◆ Dataset extract
<<<<

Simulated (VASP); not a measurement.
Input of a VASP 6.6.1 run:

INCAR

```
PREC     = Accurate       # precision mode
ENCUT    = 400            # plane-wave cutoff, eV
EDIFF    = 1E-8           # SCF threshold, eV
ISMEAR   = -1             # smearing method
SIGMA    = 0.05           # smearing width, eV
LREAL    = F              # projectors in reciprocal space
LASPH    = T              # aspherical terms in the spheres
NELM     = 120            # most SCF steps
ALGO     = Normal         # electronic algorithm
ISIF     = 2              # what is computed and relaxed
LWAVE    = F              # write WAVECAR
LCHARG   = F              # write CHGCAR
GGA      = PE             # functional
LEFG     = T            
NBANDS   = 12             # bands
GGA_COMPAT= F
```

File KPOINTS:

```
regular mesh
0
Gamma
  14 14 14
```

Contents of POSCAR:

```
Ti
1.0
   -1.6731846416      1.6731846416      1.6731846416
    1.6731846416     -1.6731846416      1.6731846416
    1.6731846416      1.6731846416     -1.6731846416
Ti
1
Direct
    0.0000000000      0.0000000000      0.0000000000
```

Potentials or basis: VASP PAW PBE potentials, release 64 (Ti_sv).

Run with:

>>>>

◆ Activity
Write an exact transcription of every entry above.

◆ Written answer
Simulated (VASP); not a measurement.
Input of a VASP 6.6.1 run:

INCAR

```
PREC     = Accurate       # precision mode
ENCUT    = 400            # plane-wave cutoff, eV
EDIFF    = 1E-8           # SCF threshold, eV
ISMEAR   = -1             # smearing method
SIGMA    = 0.05           # smearing width, eV
LREAL    = F              # projectors in reciprocal space
LASPH    = T              # aspherical terms in the spheres
NELM     = 120            # most SCF steps
ALGO     = Normal         # electronic algorithm
ISIF     = 2              # what is computed and relaxed
LWAVE    = F              # write WAVECAR
LCHARG   = F              # write CHGCAR
GGA      = PE             # functional
LEFG     = T            
NBANDS   = 12             # bands
GGA_COMPAT= F
```

File KPOINTS:

```
regular mesh
0
Gamma
  14 14 14
```

Contents of POSCAR:

```
Ti
1.0
   -1.6731846416      1.6731846416      1.6731846416
    1.6731846416     -1.6731846416      1.6731846416
    1.6731846416      1.6731846416     -1.6731846416
Ti
1
Direct
    0.0000000000      0.0000000000      0.0000000000
```

Potentials or basis: VASP PAW PBE potentials, release 64 (Ti_sv).

Run with:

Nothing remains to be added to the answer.